_ASSIGNED TASK:_ Each line from the start of the listing below through the line containing "Against step 7, at" should be reproduced exactly, with no others.

_DATA SHOWN:_
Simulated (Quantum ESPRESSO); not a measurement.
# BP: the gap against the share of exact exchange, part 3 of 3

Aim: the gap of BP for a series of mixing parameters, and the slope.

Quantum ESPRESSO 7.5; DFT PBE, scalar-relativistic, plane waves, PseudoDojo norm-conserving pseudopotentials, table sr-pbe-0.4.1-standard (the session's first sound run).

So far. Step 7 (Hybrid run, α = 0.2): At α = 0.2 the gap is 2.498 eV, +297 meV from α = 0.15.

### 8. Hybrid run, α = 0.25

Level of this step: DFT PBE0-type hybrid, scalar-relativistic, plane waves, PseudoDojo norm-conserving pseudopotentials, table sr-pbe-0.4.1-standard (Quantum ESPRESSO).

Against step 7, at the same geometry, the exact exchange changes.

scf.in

_EXERCISE ANSWER:_
Simulated (Quantum ESPRESSO); not a measurement.
# BP: the gap against the share of exact exchange, part 3 of 3

Aim: the gap of BP for a series of mixing parameters, and the slope.

Quantum ESPRESSO 7.5; DFT PBE, scalar-relativistic, plane waves, PseudoDojo norm-conserving pseudopotentials, table sr-pbe-0.4.1-standard (the session's first sound run).

So far. Step 7 (Hybrid run, α = 0.2): At α = 0.2 the gap is 2.498 eV, +297 meV from α = 0.15.

### 8. Hybrid run, α = 0.25

Level of this step: DFT PBE0-type hybrid, scalar-relativistic, plane waves, PseudoDojo norm-conserving pseudopotentials, table sr-pbe-0.4.1-standard (Quantum ESPRESSO).

Against step 7, at the same geometry, the exact exchange changes.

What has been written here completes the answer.